▶ **ENTRIES SUPPLIED**:
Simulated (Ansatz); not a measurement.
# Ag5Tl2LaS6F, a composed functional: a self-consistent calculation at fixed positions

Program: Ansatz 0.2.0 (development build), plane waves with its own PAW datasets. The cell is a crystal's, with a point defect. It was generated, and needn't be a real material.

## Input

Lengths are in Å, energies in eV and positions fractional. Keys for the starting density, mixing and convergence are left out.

▶ **REQUIRED ACTION**: The full set of entries must be transcribed exactly.

▶ **RESPONSE**:
Simulated (Ansatz); not a measurement.
# Ag5Tl2LaS6F, a composed functional: a self-consistent calculation at fixed positions

Program: Ansatz 0.2.0 (development build), plane waves with its own PAW datasets. The cell is a crystal's, with a point defect. It was generated, and needn't be a real material.

## Input

Lengths are in Å, energies in eV and positions fractional. Keys for the starting density, mixing and convergence are left out.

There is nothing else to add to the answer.